Extracted information
--- START ---

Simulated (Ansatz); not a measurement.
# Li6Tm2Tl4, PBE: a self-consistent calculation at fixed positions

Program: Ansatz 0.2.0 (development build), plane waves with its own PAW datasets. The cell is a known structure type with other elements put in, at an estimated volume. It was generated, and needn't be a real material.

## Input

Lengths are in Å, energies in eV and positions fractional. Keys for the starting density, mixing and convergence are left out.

--- END ---

Assignment
Transcribe the data above verbatim.

Task answer
Simulated (Ansatz); not a measurement.
# Li6Tm2Tl4, PBE: a self-consistent calculation at fixed positions

Program: Ansatz 0.2.0 (development build), plane waves with its own PAW datasets. The cell is a known structure type with other elements put in, at an estimated volume. It was generated, and needn't be a real material.

## Input

Lengths are in Å, energies in eV and positions fractional. Keys for the starting density, mixing and convergence are left out.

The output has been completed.